------------------------

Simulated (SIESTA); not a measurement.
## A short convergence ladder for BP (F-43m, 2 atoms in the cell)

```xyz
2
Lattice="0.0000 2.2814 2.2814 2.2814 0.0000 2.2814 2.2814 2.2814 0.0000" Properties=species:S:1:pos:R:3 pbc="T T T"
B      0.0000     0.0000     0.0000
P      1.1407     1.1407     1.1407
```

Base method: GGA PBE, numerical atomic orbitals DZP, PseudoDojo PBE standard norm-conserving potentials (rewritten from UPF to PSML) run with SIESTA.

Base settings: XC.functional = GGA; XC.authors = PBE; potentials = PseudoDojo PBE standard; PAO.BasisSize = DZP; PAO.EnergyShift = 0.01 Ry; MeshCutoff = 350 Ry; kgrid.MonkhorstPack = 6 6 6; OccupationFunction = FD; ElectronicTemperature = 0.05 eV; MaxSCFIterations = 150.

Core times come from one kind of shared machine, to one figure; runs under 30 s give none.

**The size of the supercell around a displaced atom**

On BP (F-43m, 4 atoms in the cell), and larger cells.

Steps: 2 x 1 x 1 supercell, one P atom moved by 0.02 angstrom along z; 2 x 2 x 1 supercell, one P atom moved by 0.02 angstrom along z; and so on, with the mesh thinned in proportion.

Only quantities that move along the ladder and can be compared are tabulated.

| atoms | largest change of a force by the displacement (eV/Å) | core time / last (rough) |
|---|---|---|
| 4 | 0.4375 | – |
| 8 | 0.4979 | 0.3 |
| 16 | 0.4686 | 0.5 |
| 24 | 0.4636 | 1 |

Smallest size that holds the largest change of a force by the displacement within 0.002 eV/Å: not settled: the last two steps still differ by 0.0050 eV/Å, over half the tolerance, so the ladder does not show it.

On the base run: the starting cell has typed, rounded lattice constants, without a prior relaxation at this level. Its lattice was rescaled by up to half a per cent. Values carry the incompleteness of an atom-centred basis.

------------------------

## Brief
Above are the records; from them, give again exactly the lines from the one containing "Base method: GGA" through the one containing "Base settings: XC.functional", both included.

## Answer section
Base method: GGA PBE, numerical atomic orbitals DZP, PseudoDojo PBE standard norm-conserving potentials (rewritten from UPF to PSML) run with SIESTA.

Base settings: XC.functional = GGA; XC.authors = PBE; potentials = PseudoDojo PBE standard; PAO.BasisSize = DZP; PAO.EnergyShift = 0.01 Ry; MeshCutoff = 350 Ry; kgrid.MonkhorstPack = 6 6 6; OccupationFunction = FD; ElectronicTemperature = 0.05 eV; MaxSCFIterations = 150.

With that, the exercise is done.